━━━ RECORD SET

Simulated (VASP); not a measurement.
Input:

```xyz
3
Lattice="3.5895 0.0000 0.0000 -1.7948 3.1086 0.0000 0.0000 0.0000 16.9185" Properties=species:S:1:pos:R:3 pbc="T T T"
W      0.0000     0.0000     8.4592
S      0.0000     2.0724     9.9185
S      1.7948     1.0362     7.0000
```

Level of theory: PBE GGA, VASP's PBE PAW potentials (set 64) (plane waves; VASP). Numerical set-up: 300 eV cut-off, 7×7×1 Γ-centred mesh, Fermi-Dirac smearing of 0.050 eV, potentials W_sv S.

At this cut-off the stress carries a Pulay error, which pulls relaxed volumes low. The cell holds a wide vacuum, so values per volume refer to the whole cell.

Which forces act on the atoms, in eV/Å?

━━━━━━

**ACTIVITY**
What is needed here is an exact transcription of the records above.

**ANSWER AREA**
Simulated (VASP); not a measurement.
Input:

```xyz
3
Lattice="3.5895 0.0000 0.0000 -1.7948 3.1086 0.0000 0.0000 0.0000 16.9185" Properties=species:S:1:pos:R:3 pbc="T T T"
W      0.0000     0.0000     8.4592
S      0.0000     2.0724     9.9185
S      1.7948     1.0362     7.0000
```

Level of theory: PBE GGA, VASP's PBE PAW potentials (set 64) (plane waves; VASP). Numerical set-up: 300 eV cut-off, 7×7×1 Γ-centred mesh, Fermi-Dirac smearing of 0.050 eV, potentials W_sv S.

At this cut-off the stress carries a Pulay error, which pulls relaxed volumes low. The cell holds a wide vacuum, so values per volume refer to the whole cell.

Which forces act on the atoms, in eV/Å?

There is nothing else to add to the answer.